++++ Raw data ++++

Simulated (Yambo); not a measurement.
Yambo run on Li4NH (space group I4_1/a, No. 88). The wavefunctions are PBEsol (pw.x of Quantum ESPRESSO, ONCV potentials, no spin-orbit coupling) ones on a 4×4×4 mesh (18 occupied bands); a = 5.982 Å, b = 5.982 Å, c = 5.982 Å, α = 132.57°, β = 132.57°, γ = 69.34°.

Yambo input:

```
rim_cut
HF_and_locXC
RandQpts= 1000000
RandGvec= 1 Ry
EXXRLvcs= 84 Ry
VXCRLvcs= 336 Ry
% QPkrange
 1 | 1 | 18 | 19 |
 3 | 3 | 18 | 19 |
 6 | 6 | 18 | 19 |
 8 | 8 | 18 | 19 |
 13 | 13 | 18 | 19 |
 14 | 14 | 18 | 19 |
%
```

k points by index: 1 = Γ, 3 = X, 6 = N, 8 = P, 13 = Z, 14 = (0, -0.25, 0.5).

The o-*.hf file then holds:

++++

Requirement: Stop after the line containing "k points by": print exactly the lines from the start of the entries above up to it, that line included.

Answer section:
Simulated (Yambo); not a measurement.
Yambo run on Li4NH (space group I4_1/a, No. 88). The wavefunctions are PBEsol (pw.x of Quantum ESPRESSO, ONCV potentials, no spin-orbit coupling) ones on a 4×4×4 mesh (18 occupied bands); a = 5.982 Å, b = 5.982 Å, c = 5.982 Å, α = 132.57°, β = 132.57°, γ = 69.34°.

Yambo input:

```
rim_cut
HF_and_locXC
RandQpts= 1000000
RandGvec= 1 Ry
EXXRLvcs= 84 Ry
VXCRLvcs= 336 Ry
% QPkrange
 1 | 1 | 18 | 19 |
 3 | 3 | 18 | 19 |
 6 | 6 | 18 | 19 |
 8 | 8 | 18 | 19 |
 13 | 13 | 18 | 19 |
 14 | 14 | 18 | 19 |
%
```

k points by index: 1 = Γ, 3 = X, 6 = N, 8 = P, 13 = Z, 14 = (0, -0.25, 0.5).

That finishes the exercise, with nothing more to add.